*Action item*
Repeat the listing that follows exactly, please.

*Raw data*
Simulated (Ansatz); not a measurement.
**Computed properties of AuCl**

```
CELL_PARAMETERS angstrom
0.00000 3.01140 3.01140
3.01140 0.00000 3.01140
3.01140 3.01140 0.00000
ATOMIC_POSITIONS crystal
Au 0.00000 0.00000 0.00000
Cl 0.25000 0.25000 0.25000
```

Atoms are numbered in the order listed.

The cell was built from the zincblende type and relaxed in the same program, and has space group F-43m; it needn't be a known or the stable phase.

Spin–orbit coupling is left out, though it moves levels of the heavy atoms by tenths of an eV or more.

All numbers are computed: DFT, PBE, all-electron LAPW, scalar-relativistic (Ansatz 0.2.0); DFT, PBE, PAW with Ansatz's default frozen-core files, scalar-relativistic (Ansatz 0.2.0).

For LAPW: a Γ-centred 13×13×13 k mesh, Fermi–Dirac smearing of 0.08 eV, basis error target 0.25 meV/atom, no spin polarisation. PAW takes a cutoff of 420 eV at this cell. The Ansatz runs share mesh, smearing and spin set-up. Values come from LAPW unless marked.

*Worked solution*
Simulated (Ansatz); not a measurement.
**Computed properties of AuCl**

```
CELL_PARAMETERS angstrom
0.00000 3.01140 3.01140
3.01140 0.00000 3.01140
3.01140 3.01140 0.00000
ATOMIC_POSITIONS crystal
Au 0.00000 0.00000 0.00000
Cl 0.25000 0.25000 0.25000
```

Atoms are numbered in the order listed.

The cell was built from the zincblende type and relaxed in the same program, and has space group F-43m; it needn't be a known or the stable phase.

Spin–orbit coupling is left out, though it moves levels of the heavy atoms by tenths of an eV or more.

All numbers are computed: DFT, PBE, all-electron LAPW, scalar-relativistic (Ansatz 0.2.0); DFT, PBE, PAW with Ansatz's default frozen-core files, scalar-relativistic (Ansatz 0.2.0).

For LAPW: a Γ-centred 13×13×13 k mesh, Fermi–Dirac smearing of 0.08 eV, basis error target 0.25 meV/atom, no spin polarisation. PAW takes a cutoff of 420 eV at this cell. The Ansatz runs share mesh, smearing and spin set-up. Values come from LAPW unless marked.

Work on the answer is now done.